Work request — In the records below, begin at the line containing "Perturbation theory inherits" and end at the line containing "At q = 0 one"; quote every line in that span exactly, including both boundary lines, and no others.

Excerpted data —
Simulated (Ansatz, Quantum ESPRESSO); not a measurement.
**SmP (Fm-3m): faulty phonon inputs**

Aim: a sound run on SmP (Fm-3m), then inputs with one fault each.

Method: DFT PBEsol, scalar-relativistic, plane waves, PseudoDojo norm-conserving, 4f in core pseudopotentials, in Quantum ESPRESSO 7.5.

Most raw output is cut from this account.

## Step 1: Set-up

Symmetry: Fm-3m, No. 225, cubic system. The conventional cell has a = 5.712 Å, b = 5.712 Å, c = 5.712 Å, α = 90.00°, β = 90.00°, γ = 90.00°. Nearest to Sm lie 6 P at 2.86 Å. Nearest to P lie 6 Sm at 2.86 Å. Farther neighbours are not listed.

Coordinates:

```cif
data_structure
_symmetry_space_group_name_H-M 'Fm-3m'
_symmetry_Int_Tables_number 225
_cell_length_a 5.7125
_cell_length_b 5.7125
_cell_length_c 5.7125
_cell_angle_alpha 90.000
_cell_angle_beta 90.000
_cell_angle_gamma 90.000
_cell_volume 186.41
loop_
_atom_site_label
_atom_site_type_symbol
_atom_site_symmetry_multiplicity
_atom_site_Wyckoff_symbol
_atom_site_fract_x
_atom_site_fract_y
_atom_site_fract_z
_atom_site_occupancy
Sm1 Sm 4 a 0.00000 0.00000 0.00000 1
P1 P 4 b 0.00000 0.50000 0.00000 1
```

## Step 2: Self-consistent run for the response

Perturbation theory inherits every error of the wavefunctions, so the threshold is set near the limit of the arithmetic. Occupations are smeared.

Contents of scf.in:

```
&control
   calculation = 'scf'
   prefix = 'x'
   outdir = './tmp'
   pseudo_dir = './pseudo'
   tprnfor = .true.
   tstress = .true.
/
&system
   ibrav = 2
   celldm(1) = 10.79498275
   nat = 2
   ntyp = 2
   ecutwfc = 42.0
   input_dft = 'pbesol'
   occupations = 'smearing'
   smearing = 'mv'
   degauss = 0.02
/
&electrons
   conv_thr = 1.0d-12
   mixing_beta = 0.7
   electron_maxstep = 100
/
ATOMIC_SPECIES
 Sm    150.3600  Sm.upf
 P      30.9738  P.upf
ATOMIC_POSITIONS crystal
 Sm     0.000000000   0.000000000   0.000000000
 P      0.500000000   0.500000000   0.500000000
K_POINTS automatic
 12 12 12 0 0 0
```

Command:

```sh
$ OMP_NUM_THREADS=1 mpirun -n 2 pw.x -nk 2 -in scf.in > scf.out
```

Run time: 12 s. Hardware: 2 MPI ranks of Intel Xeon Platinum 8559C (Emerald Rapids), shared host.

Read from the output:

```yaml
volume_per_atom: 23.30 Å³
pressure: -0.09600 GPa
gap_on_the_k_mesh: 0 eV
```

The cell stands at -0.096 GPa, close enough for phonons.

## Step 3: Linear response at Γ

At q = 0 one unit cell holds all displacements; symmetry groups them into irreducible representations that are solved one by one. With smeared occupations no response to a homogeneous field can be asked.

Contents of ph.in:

Response —
Perturbation theory inherits every error of the wavefunctions, so the threshold is set near the limit of the arithmetic. Occupations are smeared.

Contents of scf.in:

```
&control
   calculation = 'scf'
   prefix = 'x'
   outdir = './tmp'
   pseudo_dir = './pseudo'
   tprnfor = .true.
   tstress = .true.
/
&system
   ibrav = 2
   celldm(1) = 10.79498275
   nat = 2
   ntyp = 2
   ecutwfc = 42.0
   input_dft = 'pbesol'
   occupations = 'smearing'
   smearing = 'mv'
   degauss = 0.02
/
&electrons
   conv_thr = 1.0d-12
   mixing_beta = 0.7
   electron_maxstep = 100
/
ATOMIC_SPECIES
 Sm    150.3600  Sm.upf
 P      30.9738  P.upf
ATOMIC_POSITIONS crystal
 Sm     0.000000000   0.000000000   0.000000000
 P      0.500000000   0.500000000   0.500000000
K_POINTS automatic
 12 12 12 0 0 0
```

Command:

```sh
$ OMP_NUM_THREADS=1 mpirun -n 2 pw.x -nk 2 -in scf.in > scf.out
```

Run time: 12 s. Hardware: 2 MPI ranks of Intel Xeon Platinum 8559C (Emerald Rapids), shared host.

Read from the output:

```yaml
volume_per_atom: 23.30 Å³
pressure: -0.09600 GPa
gap_on_the_k_mesh: 0 eV
```

The cell stands at -0.096 GPa, close enough for phonons.

## Step 3: Linear response at Γ

At q = 0 one unit cell holds all displacements; symmetry groups them into irreducible representations that are solved one by one. With smeared occupations no response to a homogeneous field can be asked.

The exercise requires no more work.